Work order>
Could you output the complete listing given below exactly?

Given data>
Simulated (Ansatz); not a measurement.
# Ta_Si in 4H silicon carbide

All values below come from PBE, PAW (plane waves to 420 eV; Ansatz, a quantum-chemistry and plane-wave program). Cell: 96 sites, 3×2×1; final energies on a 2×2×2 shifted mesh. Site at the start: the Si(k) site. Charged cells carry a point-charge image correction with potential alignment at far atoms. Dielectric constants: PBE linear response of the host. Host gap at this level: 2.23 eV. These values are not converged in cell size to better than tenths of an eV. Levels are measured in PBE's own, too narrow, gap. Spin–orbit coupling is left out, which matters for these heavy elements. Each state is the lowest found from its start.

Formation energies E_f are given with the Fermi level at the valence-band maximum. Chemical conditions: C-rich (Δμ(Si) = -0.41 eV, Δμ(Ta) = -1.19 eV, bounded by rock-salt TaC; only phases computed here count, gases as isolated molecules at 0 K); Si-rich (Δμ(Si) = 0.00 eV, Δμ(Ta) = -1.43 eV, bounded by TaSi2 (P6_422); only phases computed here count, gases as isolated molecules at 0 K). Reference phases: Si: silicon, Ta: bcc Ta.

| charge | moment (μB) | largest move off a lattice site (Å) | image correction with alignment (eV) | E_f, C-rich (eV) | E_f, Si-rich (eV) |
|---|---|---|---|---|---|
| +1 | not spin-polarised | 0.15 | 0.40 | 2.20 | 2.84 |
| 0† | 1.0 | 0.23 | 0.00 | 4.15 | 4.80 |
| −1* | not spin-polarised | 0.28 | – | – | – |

Answer area>
Simulated (Ansatz); not a measurement.
# Ta_Si in 4H silicon carbide

All values below come from PBE, PAW (plane waves to 420 eV; Ansatz, a quantum-chemistry and plane-wave program). Cell: 96 sites, 3×2×1; final energies on a 2×2×2 shifted mesh. Site at the start: the Si(k) site. Charged cells carry a point-charge image correction with potential alignment at far atoms. Dielectric constants: PBE linear response of the host. Host gap at this level: 2.23 eV. These values are not converged in cell size to better than tenths of an eV. Levels are measured in PBE's own, too narrow, gap. Spin–orbit coupling is left out, which matters for these heavy elements. Each state is the lowest found from its start.

Formation energies E_f are given with the Fermi level at the valence-band maximum. Chemical conditions: C-rich (Δμ(Si) = -0.41 eV, Δμ(Ta) = -1.19 eV, bounded by rock-salt TaC; only phases computed here count, gases as isolated molecules at 0 K); Si-rich (Δμ(Si) = 0.00 eV, Δμ(Ta) = -1.43 eV, bounded by TaSi2 (P6_422); only phases computed here count, gases as isolated molecules at 0 K). Reference phases: Si: silicon, Ta: bcc Ta.

| charge | moment (μB) | largest move off a lattice site (Å) | image correction with alignment (eV) | E_f, C-rich (eV) | E_f, Si-rich (eV) |
|---|---|---|---|---|---|
| +1 | not spin-polarised | 0.15 | 0.40 | 2.20 | 2.84 |
| 0† | 1.0 | 0.23 | 0.00 | 4.15 | 4.80 |
| −1* | not spin-polarised | 0.28 | – | – | – |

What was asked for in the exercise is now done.